++++++++++++++++++++

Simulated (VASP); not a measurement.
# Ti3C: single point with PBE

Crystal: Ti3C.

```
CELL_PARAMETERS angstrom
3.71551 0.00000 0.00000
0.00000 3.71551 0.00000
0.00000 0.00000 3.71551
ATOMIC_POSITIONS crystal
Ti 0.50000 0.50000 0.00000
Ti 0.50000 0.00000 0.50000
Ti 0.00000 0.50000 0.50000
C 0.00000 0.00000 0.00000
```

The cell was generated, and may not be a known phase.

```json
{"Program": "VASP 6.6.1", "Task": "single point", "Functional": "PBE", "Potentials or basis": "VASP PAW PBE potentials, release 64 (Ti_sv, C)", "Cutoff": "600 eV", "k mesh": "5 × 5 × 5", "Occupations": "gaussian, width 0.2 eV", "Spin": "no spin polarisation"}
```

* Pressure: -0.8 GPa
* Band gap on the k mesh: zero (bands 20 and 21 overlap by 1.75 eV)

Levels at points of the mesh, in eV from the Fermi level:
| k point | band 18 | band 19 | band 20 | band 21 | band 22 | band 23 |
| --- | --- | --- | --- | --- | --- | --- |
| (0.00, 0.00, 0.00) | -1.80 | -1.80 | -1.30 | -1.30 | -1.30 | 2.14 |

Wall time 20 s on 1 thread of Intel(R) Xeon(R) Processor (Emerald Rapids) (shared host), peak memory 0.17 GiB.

++++++++++++++++++++

Work request – Start with the line above that contains "The cell was" and stop after the line that contains "-1.30 | 2.14 |". Output those lines exactly, and only those.

Reply –
The cell was generated, and may not be a known phase.

```json
{"Program": "VASP 6.6.1", "Task": "single point", "Functional": "PBE", "Potentials or basis": "VASP PAW PBE potentials, release 64 (Ti_sv, C)", "Cutoff": "600 eV", "k mesh": "5 × 5 × 5", "Occupations": "gaussian, width 0.2 eV", "Spin": "no spin polarisation"}
```

* Pressure: -0.8 GPa
* Band gap on the k mesh: zero (bands 20 and 21 overlap by 1.75 eV)

Levels at points of the mesh, in eV from the Fermi level:
| k point | band 18 | band 19 | band 20 | band 21 | band 22 | band 23 |
| --- | --- | --- | --- | --- | --- | --- |
| (0.00, 0.00, 0.00) | -1.80 | -1.80 | -1.30 | -1.30 | -1.30 | 2.14 |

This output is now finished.